#### TASK ITEM:
Begin with the first line of the entries below. Copy each line exactly, stopping after the one that contains "(bars on a logarithmic".

#### ENTRIES SHOWN:
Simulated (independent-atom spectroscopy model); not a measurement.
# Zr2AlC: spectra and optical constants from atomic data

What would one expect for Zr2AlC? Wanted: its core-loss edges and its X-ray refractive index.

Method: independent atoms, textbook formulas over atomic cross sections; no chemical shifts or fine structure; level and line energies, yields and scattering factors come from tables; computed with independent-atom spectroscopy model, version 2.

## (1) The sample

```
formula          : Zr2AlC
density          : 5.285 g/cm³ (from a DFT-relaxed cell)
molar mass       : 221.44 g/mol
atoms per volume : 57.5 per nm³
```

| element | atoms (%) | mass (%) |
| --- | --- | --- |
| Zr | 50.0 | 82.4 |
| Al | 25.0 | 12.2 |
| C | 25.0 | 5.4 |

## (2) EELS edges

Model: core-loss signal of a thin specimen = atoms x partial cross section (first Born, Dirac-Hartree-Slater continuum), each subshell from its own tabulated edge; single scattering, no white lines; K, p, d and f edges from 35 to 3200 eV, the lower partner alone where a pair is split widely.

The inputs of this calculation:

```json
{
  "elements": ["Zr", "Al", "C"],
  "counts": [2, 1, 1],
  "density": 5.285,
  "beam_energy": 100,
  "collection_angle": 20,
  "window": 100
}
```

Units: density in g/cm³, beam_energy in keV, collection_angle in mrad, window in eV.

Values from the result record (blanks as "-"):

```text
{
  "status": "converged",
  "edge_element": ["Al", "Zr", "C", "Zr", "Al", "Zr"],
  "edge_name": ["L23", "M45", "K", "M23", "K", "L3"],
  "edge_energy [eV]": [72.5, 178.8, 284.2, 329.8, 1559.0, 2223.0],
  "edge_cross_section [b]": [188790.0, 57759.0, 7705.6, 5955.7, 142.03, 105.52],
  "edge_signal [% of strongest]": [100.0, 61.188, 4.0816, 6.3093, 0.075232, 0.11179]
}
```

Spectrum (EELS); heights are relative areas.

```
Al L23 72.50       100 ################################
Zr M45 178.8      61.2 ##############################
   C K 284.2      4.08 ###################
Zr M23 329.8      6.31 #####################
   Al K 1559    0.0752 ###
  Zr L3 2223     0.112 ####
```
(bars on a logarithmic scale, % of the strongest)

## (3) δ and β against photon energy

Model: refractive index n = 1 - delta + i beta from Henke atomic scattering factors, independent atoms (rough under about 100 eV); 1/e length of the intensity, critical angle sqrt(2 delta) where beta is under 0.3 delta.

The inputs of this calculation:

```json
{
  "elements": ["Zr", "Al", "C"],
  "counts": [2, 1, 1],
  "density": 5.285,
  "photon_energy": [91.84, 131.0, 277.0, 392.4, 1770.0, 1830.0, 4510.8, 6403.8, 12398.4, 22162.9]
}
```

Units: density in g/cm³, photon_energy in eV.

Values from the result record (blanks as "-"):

#### ANSWER SECTION:
Simulated (independent-atom spectroscopy model); not a measurement.
# Zr2AlC: spectra and optical constants from atomic data

What would one expect for Zr2AlC? Wanted: its core-loss edges and its X-ray refractive index.

Method: independent atoms, textbook formulas over atomic cross sections; no chemical shifts or fine structure; level and line energies, yields and scattering factors come from tables; computed with independent-atom spectroscopy model, version 2.

## (1) The sample

```
formula          : Zr2AlC
density          : 5.285 g/cm³ (from a DFT-relaxed cell)
molar mass       : 221.44 g/mol
atoms per volume : 57.5 per nm³
```

| element | atoms (%) | mass (%) |
| --- | --- | --- |
| Zr | 50.0 | 82.4 |
| Al | 25.0 | 12.2 |
| C | 25.0 | 5.4 |

## (2) EELS edges

Model: core-loss signal of a thin specimen = atoms x partial cross section (first Born, Dirac-Hartree-Slater continuum), each subshell from its own tabulated edge; single scattering, no white lines; K, p, d and f edges from 35 to 3200 eV, the lower partner alone where a pair is split widely.

The inputs of this calculation:

```json
{
  "elements": ["Zr", "Al", "C"],
  "counts": [2, 1, 1],
  "density": 5.285,
  "beam_energy": 100,
  "collection_angle": 20,
  "window": 100
}
```

Units: density in g/cm³, beam_energy in keV, collection_angle in mrad, window in eV.

Values from the result record (blanks as "-"):

```text
{
  "status": "converged",
  "edge_element": ["Al", "Zr", "C", "Zr", "Al", "Zr"],
  "edge_name": ["L23", "M45", "K", "M23", "K", "L3"],
  "edge_energy [eV]": [72.5, 178.8, 284.2, 329.8, 1559.0, 2223.0],
  "edge_cross_section [b]": [188790.0, 57759.0, 7705.6, 5955.7, 142.03, 105.52],
  "edge_signal [% of strongest]": [100.0, 61.188, 4.0816, 6.3093, 0.075232, 0.11179]
}
```

Spectrum (EELS); heights are relative areas.

```
Al L23 72.50       100 ################################
Zr M45 178.8      61.2 ##############################
   C K 284.2      4.08 ###################
Zr M23 329.8      6.31 #####################
   Al K 1559    0.0752 ###
  Zr L3 2223     0.112 ####
```
(bars on a logarithmic scale, % of the strongest)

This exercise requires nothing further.